- _Work request_: Every line of the listing is to be printed again exactly.

- _Information_:
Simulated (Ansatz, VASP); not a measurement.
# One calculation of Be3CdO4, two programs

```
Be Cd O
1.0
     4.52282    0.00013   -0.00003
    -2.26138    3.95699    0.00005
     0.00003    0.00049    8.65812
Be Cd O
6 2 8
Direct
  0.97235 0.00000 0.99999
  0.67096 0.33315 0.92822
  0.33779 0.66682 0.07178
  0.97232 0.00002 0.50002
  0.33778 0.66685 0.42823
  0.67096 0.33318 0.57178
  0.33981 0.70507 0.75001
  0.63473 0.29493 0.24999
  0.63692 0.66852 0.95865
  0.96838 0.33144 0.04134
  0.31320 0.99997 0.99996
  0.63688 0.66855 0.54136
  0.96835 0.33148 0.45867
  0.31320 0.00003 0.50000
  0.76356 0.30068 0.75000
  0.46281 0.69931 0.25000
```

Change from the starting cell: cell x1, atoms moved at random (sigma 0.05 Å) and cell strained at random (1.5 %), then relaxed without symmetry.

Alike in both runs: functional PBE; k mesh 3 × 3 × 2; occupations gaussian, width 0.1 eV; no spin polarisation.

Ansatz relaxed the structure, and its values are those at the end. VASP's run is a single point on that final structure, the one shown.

- _Problem solution_:
Simulated (Ansatz, VASP); not a measurement.
# One calculation of Be3CdO4, two programs

```
Be Cd O
1.0
     4.52282    0.00013   -0.00003
    -2.26138    3.95699    0.00005
     0.00003    0.00049    8.65812
Be Cd O
6 2 8
Direct
  0.97235 0.00000 0.99999
  0.67096 0.33315 0.92822
  0.33779 0.66682 0.07178
  0.97232 0.00002 0.50002
  0.33778 0.66685 0.42823
  0.67096 0.33318 0.57178
  0.33981 0.70507 0.75001
  0.63473 0.29493 0.24999
  0.63692 0.66852 0.95865
  0.96838 0.33144 0.04134
  0.31320 0.99997 0.99996
  0.63688 0.66855 0.54136
  0.96835 0.33148 0.45867
  0.31320 0.00003 0.50000
  0.76356 0.30068 0.75000
  0.46281 0.69931 0.25000
```

Change from the starting cell: cell x1, atoms moved at random (sigma 0.05 Å) and cell strained at random (1.5 %), then relaxed without symmetry.

Alike in both runs: functional PBE; k mesh 3 × 3 × 2; occupations gaussian, width 0.1 eV; no spin polarisation.

Ansatz relaxed the structure, and its values are those at the end. VASP's run is a single point on that final structure, the one shown.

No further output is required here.